#### Data to examine:
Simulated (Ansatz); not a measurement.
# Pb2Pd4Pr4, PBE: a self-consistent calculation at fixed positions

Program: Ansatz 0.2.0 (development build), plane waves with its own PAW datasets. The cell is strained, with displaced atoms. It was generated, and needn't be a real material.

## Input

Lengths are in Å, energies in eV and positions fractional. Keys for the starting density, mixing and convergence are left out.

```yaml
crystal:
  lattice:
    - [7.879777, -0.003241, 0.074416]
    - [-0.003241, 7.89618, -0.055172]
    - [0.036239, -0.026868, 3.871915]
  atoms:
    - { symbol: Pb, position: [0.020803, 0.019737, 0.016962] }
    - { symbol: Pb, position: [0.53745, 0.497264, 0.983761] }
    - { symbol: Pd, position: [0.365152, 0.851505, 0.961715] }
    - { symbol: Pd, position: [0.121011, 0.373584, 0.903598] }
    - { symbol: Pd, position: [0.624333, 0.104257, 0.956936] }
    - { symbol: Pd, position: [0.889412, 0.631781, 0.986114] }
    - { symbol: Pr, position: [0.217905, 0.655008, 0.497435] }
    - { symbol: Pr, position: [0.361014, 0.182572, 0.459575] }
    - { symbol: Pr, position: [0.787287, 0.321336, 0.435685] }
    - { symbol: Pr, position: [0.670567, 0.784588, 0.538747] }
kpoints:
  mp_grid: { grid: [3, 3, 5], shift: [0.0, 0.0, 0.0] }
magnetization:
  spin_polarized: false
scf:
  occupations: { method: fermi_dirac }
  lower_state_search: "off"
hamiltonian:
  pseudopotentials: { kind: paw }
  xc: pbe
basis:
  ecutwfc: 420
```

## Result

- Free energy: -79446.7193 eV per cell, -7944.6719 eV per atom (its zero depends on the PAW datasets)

#### Work instruction:
Could you copy out all of the records above exactly?

#### Answer area:
Simulated (Ansatz); not a measurement.
# Pb2Pd4Pr4, PBE: a self-consistent calculation at fixed positions

Program: Ansatz 0.2.0 (development build), plane waves with its own PAW datasets. The cell is strained, with displaced atoms. It was generated, and needn't be a real material.

## Input

Lengths are in Å, energies in eV and positions fractional. Keys for the starting density, mixing and convergence are left out.

```yaml
crystal:
  lattice:
    - [7.879777, -0.003241, 0.074416]
    - [-0.003241, 7.89618, -0.055172]
    - [0.036239, -0.026868, 3.871915]
  atoms:
    - { symbol: Pb, position: [0.020803, 0.019737, 0.016962] }
    - { symbol: Pb, position: [0.53745, 0.497264, 0.983761] }
    - { symbol: Pd, position: [0.365152, 0.851505, 0.961715] }
    - { symbol: Pd, position: [0.121011, 0.373584, 0.903598] }
    - { symbol: Pd, position: [0.624333, 0.104257, 0.956936] }
    - { symbol: Pd, position: [0.889412, 0.631781, 0.986114] }
    - { symbol: Pr, position: [0.217905, 0.655008, 0.497435] }
    - { symbol: Pr, position: [0.361014, 0.182572, 0.459575] }
    - { symbol: Pr, position: [0.787287, 0.321336, 0.435685] }
    - { symbol: Pr, position: [0.670567, 0.784588, 0.538747] }
kpoints:
  mp_grid: { grid: [3, 3, 5], shift: [0.0, 0.0, 0.0] }
magnetization:
  spin_polarized: false
scf:
  occupations: { method: fermi_dirac }
  lower_state_search: "off"
hamiltonian:
  pseudopotentials: { kind: paw }
  xc: pbe
basis:
  ecutwfc: 420
```

## Result

- Free energy: -79446.7193 eV per cell, -7944.6719 eV per atom (its zero depends on the PAW datasets)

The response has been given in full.